[EXTRACTED MATERIAL Boundary: Start]
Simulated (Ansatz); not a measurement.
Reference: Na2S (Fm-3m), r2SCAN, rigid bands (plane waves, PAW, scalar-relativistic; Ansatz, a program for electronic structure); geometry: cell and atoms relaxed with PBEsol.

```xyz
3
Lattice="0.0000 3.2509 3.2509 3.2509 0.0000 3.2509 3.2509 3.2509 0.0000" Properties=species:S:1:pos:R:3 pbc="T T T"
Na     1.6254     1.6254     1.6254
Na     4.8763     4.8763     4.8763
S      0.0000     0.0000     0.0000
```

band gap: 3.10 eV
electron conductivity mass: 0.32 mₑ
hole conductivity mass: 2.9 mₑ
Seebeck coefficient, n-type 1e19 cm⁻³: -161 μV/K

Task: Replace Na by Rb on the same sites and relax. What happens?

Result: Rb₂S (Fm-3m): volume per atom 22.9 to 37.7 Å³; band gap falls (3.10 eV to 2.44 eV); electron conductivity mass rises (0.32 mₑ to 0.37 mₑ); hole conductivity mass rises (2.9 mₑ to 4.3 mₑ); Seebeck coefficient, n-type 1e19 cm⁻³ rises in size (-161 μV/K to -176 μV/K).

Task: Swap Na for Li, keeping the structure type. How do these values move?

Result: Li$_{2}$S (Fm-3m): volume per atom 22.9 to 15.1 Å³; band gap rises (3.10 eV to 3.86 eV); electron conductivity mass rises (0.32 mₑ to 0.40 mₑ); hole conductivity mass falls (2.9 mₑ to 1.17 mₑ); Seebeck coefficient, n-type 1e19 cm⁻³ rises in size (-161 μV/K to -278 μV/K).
[EXTRACTED MATERIAL Boundary: End]

> [WORK ITEM] The material shown above must be written out again in full, exactly as it reads.

> [PROBLEM SOLUTION]
Simulated (Ansatz); not a measurement.
Reference: Na2S (Fm-3m), r2SCAN, rigid bands (plane waves, PAW, scalar-relativistic; Ansatz, a program for electronic structure); geometry: cell and atoms relaxed with PBEsol.

```xyz
3
Lattice="0.0000 3.2509 3.2509 3.2509 0.0000 3.2509 3.2509 3.2509 0.0000" Properties=species:S:1:pos:R:3 pbc="T T T"
Na     1.6254     1.6254     1.6254
Na     4.8763     4.8763     4.8763
S      0.0000     0.0000     0.0000
```

band gap: 3.10 eV
electron conductivity mass: 0.32 mₑ
hole conductivity mass: 2.9 mₑ
Seebeck coefficient, n-type 1e19 cm⁻³: -161 μV/K

Task: Replace Na by Rb on the same sites and relax. What happens?

Result: Rb₂S (Fm-3m): volume per atom 22.9 to 37.7 Å³; band gap falls (3.10 eV to 2.44 eV); electron conductivity mass rises (0.32 mₑ to 0.37 mₑ); hole conductivity mass rises (2.9 mₑ to 4.3 mₑ); Seebeck coefficient, n-type 1e19 cm⁻³ rises in size (-161 μV/K to -176 μV/K).

Task: Swap Na for Li, keeping the structure type. How do these values move?

Result: Li$_{2}$S (Fm-3m): volume per atom 22.9 to 15.1 Å³; band gap rises (3.10 eV to 3.86 eV); electron conductivity mass rises (0.32 mₑ to 0.40 mₑ); hole conductivity mass falls (2.9 mₑ to 1.17 mₑ); Seebeck coefficient, n-type 1e19 cm⁻³ rises in size (-161 μV/K to -278 μV/K).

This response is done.